Exercise → Send back every record word for word, with nothing missing.

Extracted records →
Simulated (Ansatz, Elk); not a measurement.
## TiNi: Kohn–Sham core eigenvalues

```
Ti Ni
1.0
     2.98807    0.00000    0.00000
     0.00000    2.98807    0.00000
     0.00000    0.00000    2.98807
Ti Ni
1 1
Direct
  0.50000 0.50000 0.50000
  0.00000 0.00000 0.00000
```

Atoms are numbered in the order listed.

Task answer →
Simulated (Ansatz, Elk); not a measurement.
## TiNi: Kohn–Sham core eigenvalues

```
Ti Ni
1.0
     2.98807    0.00000    0.00000
     0.00000    2.98807    0.00000
     0.00000    0.00000    2.98807
Ti Ni
1 1
Direct
  0.50000 0.50000 0.50000
  0.00000 0.00000 0.00000
```

Atoms are numbered in the order listed.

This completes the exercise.